Take the lines below from the first through the one that contains "The phase is" and copy them exactly.

**GIVEN INFORMATION**
- Opening Delimiter -

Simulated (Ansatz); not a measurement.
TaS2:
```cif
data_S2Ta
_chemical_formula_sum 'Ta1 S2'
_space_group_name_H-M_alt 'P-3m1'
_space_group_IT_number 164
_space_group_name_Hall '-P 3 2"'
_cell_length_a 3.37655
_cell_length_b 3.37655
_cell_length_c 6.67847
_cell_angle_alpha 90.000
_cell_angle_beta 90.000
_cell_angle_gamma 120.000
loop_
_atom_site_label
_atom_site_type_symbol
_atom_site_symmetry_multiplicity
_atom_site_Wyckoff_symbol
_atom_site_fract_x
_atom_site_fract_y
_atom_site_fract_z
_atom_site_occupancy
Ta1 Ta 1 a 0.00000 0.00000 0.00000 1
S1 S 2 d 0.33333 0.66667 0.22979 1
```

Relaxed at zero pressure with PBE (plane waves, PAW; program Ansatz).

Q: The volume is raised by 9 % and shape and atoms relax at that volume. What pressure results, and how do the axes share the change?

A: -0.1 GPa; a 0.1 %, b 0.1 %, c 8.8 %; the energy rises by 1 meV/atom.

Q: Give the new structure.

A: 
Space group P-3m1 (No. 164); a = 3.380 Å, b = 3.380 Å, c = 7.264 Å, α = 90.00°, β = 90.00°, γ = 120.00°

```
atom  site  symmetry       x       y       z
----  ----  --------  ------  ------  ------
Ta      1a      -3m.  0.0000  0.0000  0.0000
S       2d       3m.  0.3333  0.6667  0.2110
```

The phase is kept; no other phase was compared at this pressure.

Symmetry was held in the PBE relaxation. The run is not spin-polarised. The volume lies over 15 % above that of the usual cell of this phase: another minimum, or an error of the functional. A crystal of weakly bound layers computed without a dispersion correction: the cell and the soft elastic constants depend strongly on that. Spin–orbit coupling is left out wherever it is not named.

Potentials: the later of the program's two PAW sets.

- Closing Delimiter -

**RESULT**
Simulated (Ansatz); not a measurement.
TaS2:
```cif
data_S2Ta
_chemical_formula_sum 'Ta1 S2'
_space_group_name_H-M_alt 'P-3m1'
_space_group_IT_number 164
_space_group_name_Hall '-P 3 2"'
_cell_length_a 3.37655
_cell_length_b 3.37655
_cell_length_c 6.67847
_cell_angle_alpha 90.000
_cell_angle_beta 90.000
_cell_angle_gamma 120.000
loop_
_atom_site_label
_atom_site_type_symbol
_atom_site_symmetry_multiplicity
_atom_site_Wyckoff_symbol
_atom_site_fract_x
_atom_site_fract_y
_atom_site_fract_z
_atom_site_occupancy
Ta1 Ta 1 a 0.00000 0.00000 0.00000 1
S1 S 2 d 0.33333 0.66667 0.22979 1
```

Relaxed at zero pressure with PBE (plane waves, PAW; program Ansatz).

Q: The volume is raised by 9 % and shape and atoms relax at that volume. What pressure results, and how do the axes share the change?

A: -0.1 GPa; a 0.1 %, b 0.1 %, c 8.8 %; the energy rises by 1 meV/atom.

Q: Give the new structure.

A: 
Space group P-3m1 (No. 164); a = 3.380 Å, b = 3.380 Å, c = 7.264 Å, α = 90.00°, β = 90.00°, γ = 120.00°

```
atom  site  symmetry       x       y       z
----  ----  --------  ------  ------  ------
Ta      1a      -3m.  0.0000  0.0000  0.0000
S       2d       3m.  0.3333  0.6667  0.2110
```

The phase is kept; no other phase was compared at this pressure.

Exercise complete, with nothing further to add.